Assignment:
Line by line, retype the material below exactly, from its first line up to and including the one holding "Levels at the".

Source information:
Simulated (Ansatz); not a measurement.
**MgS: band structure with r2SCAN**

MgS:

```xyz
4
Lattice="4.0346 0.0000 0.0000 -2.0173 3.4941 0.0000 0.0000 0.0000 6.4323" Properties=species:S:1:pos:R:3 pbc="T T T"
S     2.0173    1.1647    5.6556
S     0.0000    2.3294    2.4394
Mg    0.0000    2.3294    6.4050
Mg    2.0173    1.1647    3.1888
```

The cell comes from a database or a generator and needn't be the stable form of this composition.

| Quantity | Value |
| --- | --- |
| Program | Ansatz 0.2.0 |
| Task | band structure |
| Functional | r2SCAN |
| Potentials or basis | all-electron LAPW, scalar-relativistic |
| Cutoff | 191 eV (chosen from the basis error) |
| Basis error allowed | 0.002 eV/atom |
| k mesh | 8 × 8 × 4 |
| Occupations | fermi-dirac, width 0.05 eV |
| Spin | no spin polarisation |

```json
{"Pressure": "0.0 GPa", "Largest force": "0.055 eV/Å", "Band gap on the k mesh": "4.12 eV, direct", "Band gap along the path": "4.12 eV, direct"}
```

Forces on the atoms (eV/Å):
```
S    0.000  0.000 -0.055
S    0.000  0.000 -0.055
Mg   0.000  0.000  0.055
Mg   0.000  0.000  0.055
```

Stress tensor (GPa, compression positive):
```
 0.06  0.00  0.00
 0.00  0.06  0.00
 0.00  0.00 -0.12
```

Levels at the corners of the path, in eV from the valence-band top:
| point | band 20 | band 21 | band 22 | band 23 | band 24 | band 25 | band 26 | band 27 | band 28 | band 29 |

Reply:
Simulated (Ansatz); not a measurement.
**MgS: band structure with r2SCAN**

MgS:

```xyz
4
Lattice="4.0346 0.0000 0.0000 -2.0173 3.4941 0.0000 0.0000 0.0000 6.4323" Properties=species:S:1:pos:R:3 pbc="T T T"
S     2.0173    1.1647    5.6556
S     0.0000    2.3294    2.4394
Mg    0.0000    2.3294    6.4050
Mg    2.0173    1.1647    3.1888
```

The cell comes from a database or a generator and needn't be the stable form of this composition.

| Quantity | Value |
| --- | --- |
| Program | Ansatz 0.2.0 |
| Task | band structure |
| Functional | r2SCAN |
| Potentials or basis | all-electron LAPW, scalar-relativistic |
| Cutoff | 191 eV (chosen from the basis error) |
| Basis error allowed | 0.002 eV/atom |
| k mesh | 8 × 8 × 4 |
| Occupations | fermi-dirac, width 0.05 eV |
| Spin | no spin polarisation |

```json
{"Pressure": "0.0 GPa", "Largest force": "0.055 eV/Å", "Band gap on the k mesh": "4.12 eV, direct", "Band gap along the path": "4.12 eV, direct"}
```

Forces on the atoms (eV/Å):
```
S    0.000  0.000 -0.055
S    0.000  0.000 -0.055
Mg   0.000  0.000  0.055
Mg   0.000  0.000  0.055
```

Stress tensor (GPa, compression positive):
```
 0.06  0.00  0.00
 0.00  0.06  0.00
 0.00  0.00 -0.12
```

Levels at the corners of the path, in eV from the valence-band top:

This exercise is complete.